##########
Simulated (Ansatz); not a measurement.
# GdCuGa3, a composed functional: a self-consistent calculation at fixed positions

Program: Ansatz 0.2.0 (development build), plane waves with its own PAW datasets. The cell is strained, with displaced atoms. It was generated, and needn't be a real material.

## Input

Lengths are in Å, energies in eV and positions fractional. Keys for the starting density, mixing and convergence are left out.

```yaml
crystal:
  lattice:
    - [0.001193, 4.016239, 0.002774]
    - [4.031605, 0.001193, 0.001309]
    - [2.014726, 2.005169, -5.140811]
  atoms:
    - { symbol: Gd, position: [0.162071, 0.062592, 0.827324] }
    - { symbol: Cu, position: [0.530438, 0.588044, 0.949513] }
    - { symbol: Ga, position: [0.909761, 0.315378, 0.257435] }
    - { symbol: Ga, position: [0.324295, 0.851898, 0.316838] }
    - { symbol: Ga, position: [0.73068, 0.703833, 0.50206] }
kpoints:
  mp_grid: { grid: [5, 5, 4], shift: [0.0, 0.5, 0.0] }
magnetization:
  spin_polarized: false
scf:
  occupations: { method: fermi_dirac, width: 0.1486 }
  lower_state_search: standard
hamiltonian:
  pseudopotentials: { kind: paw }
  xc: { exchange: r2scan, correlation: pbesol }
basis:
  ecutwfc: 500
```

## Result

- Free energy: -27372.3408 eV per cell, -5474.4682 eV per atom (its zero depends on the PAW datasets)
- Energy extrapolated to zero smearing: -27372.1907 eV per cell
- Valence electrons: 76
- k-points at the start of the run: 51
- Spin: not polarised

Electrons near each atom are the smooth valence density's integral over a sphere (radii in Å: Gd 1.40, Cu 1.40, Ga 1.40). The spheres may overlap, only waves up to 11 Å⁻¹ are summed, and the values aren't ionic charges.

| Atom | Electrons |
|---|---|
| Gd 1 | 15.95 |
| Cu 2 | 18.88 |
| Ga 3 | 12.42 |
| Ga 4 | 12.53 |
##########

Activity: Set down, exactly as they stand above, the lines starting with the line with "- Valence electrons: 76" and going on through the line with "3 | 12.42 |", and no others.

Task result:
- Valence electrons: 76
- k-points at the start of the run: 51
- Spin: not polarised

Electrons near each atom are the smooth valence density's integral over a sphere (radii in Å: Gd 1.40, Cu 1.40, Ga 1.40). The spheres may overlap, only waves up to 11 Å⁻¹ are summed, and the values aren't ionic charges.

| Atom | Electrons |
|---|---|
| Gd 1 | 15.95 |
| Cu 2 | 18.88 |
| Ga 3 | 12.42 |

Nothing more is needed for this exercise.